» EXERCISE:
Repeat the data below in full and exactly.

(Beginning of GIVEN INFORMATION)

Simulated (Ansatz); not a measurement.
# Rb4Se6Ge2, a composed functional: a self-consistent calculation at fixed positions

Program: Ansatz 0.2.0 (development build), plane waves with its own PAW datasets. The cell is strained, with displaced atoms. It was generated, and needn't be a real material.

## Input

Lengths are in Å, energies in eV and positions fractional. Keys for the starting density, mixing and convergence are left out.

(End of GIVEN INFORMATION)

» TASK OUTPUT:
Simulated (Ansatz); not a measurement.
# Rb4Se6Ge2, a composed functional: a self-consistent calculation at fixed positions

Program: Ansatz 0.2.0 (development build), plane waves with its own PAW datasets. The cell is strained, with displaced atoms. It was generated, and needn't be a real material.

## Input

Lengths are in Å, energies in eV and positions fractional. Keys for the starting density, mixing and convergence are left out.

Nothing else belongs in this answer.